» **Entries shown**:
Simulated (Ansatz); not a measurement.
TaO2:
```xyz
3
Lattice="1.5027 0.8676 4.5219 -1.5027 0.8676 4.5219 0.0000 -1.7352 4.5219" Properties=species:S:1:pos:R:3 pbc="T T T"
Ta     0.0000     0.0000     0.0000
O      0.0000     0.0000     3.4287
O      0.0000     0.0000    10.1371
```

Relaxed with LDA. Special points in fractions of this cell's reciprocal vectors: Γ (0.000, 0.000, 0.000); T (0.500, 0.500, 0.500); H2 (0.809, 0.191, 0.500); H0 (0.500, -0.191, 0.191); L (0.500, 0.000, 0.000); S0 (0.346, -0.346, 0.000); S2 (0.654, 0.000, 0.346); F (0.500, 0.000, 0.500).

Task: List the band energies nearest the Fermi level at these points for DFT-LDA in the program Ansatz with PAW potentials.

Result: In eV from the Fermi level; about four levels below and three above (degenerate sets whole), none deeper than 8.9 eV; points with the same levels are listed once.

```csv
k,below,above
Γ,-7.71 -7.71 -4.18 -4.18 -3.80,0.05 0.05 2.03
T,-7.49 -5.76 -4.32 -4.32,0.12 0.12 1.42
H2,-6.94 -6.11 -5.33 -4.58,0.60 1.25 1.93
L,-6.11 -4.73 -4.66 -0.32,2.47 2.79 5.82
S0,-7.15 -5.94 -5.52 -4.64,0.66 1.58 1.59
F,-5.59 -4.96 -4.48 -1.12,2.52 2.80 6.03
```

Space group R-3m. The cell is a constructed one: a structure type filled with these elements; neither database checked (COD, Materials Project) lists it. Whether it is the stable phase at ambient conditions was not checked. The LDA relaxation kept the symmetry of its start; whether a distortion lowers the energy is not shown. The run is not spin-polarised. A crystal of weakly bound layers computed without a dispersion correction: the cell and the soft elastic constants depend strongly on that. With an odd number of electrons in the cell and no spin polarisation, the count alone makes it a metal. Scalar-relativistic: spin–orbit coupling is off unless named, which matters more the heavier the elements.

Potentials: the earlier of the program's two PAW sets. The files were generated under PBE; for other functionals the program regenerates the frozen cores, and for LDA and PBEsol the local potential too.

» **Required action**:
Please return exactly the lines from the opening line of the data above through the line with "Relaxed with LDA.", both included and nothing else.

» **Task output**:
Simulated (Ansatz); not a measurement.
TaO2:
```xyz
3
Lattice="1.5027 0.8676 4.5219 -1.5027 0.8676 4.5219 0.0000 -1.7352 4.5219" Properties=species:S:1:pos:R:3 pbc="T T T"
Ta     0.0000     0.0000     0.0000
O      0.0000     0.0000     3.4287
O      0.0000     0.0000    10.1371
```

Relaxed with LDA. Special points in fractions of this cell's reciprocal vectors: Γ (0.000, 0.000, 0.000); T (0.500, 0.500, 0.500); H2 (0.809, 0.191, 0.500); H0 (0.500, -0.191, 0.191); L (0.500, 0.000, 0.000); S0 (0.346, -0.346, 0.000); S2 (0.654, 0.000, 0.346); F (0.500, 0.000, 0.500).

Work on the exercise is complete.